**Work item**. Retype the records below from their first line through the line containing "Among the steps", and include nothing else.

★ ★ ★ ★ ★ ★ ★

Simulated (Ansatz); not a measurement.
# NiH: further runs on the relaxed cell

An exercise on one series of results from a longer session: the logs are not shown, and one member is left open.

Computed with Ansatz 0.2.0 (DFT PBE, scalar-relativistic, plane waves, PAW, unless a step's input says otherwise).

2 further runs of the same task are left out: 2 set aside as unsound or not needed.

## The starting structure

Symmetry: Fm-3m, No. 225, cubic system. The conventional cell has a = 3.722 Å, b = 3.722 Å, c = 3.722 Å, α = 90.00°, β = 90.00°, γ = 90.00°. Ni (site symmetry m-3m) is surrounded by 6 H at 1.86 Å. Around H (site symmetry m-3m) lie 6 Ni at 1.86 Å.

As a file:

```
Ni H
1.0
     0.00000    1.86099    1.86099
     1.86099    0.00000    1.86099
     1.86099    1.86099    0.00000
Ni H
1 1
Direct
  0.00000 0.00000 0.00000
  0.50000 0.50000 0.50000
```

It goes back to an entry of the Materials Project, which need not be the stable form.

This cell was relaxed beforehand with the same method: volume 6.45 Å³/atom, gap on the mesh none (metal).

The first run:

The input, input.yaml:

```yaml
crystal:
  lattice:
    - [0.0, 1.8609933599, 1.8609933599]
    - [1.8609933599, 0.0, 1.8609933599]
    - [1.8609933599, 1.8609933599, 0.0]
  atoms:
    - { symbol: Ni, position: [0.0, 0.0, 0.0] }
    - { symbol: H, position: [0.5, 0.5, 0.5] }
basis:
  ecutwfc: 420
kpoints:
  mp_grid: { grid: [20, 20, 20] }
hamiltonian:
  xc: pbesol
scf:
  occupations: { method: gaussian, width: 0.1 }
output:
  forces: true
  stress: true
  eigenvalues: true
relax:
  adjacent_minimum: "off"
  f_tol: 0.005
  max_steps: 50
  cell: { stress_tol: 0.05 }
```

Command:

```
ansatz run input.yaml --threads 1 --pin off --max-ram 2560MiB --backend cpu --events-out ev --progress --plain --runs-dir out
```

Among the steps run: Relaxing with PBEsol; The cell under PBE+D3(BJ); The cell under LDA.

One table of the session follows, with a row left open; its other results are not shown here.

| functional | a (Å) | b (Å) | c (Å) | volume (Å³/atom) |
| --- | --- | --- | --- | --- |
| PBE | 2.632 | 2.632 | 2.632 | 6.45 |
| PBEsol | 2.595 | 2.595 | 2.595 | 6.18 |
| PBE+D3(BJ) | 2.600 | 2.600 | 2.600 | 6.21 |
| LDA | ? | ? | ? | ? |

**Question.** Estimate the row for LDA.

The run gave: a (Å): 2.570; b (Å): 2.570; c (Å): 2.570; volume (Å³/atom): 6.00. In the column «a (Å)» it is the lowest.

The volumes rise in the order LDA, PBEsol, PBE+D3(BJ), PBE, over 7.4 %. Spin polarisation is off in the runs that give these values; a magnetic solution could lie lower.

★ ★ ★ ★ ★ ★ ★

**Response area**.
Simulated (Ansatz); not a measurement.
# NiH: further runs on the relaxed cell

An exercise on one series of results from a longer session: the logs are not shown, and one member is left open.

Computed with Ansatz 0.2.0 (DFT PBE, scalar-relativistic, plane waves, PAW, unless a step's input says otherwise).

2 further runs of the same task are left out: 2 set aside as unsound or not needed.

## The starting structure

Symmetry: Fm-3m, No. 225, cubic system. The conventional cell has a = 3.722 Å, b = 3.722 Å, c = 3.722 Å, α = 90.00°, β = 90.00°, γ = 90.00°. Ni (site symmetry m-3m) is surrounded by 6 H at 1.86 Å. Around H (site symmetry m-3m) lie 6 Ni at 1.86 Å.

As a file:

```
Ni H
1.0
     0.00000    1.86099    1.86099
     1.86099    0.00000    1.86099
     1.86099    1.86099    0.00000
Ni H
1 1
Direct
  0.00000 0.00000 0.00000
  0.50000 0.50000 0.50000
```

It goes back to an entry of the Materials Project, which need not be the stable form.

This cell was relaxed beforehand with the same method: volume 6.45 Å³/atom, gap on the mesh none (metal).

The first run:

The input, input.yaml:

```yaml
crystal:
  lattice:
    - [0.0, 1.8609933599, 1.8609933599]
    - [1.8609933599, 0.0, 1.8609933599]
    - [1.8609933599, 1.8609933599, 0.0]
  atoms:
    - { symbol: Ni, position: [0.0, 0.0, 0.0] }
    - { symbol: H, position: [0.5, 0.5, 0.5] }
basis:
  ecutwfc: 420
kpoints:
  mp_grid: { grid: [20, 20, 20] }
hamiltonian:
  xc: pbesol
scf:
  occupations: { method: gaussian, width: 0.1 }
output:
  forces: true
  stress: true
  eigenvalues: true
relax:
  adjacent_minimum: "off"
  f_tol: 0.005
  max_steps: 50
  cell: { stress_tol: 0.05 }
```

Command:

```
ansatz run input.yaml --threads 1 --pin off --max-ram 2560MiB --backend cpu --events-out ev --progress --plain --runs-dir out
```

Among the steps run: Relaxing with PBEsol; The cell under PBE+D3(BJ); The cell under LDA.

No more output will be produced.